:: Data to examine ::
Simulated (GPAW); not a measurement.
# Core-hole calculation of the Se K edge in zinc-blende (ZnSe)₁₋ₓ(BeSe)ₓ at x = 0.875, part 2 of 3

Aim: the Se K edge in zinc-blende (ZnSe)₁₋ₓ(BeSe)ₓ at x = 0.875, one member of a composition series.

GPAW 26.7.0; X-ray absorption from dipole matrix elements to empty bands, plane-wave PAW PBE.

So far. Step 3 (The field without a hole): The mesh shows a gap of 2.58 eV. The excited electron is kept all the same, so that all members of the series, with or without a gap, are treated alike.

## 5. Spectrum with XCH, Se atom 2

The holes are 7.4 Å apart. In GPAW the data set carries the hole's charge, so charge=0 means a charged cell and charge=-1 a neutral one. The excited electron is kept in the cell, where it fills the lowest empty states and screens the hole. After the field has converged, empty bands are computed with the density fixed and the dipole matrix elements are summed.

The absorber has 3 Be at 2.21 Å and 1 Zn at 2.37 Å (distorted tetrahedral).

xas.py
:::

» **Work item**:
Go through the data above from its first line and copy each line exactly, stopping once the line with "GPAW 26.7.0; X-ray" has been copied.

» **Exercise output**:
Simulated (GPAW); not a measurement.
# Core-hole calculation of the Se K edge in zinc-blende (ZnSe)₁₋ₓ(BeSe)ₓ at x = 0.875, part 2 of 3

Aim: the Se K edge in zinc-blende (ZnSe)₁₋ₓ(BeSe)ₓ at x = 0.875, one member of a composition series.

GPAW 26.7.0; X-ray absorption from dipole matrix elements to empty bands, plane-wave PAW PBE.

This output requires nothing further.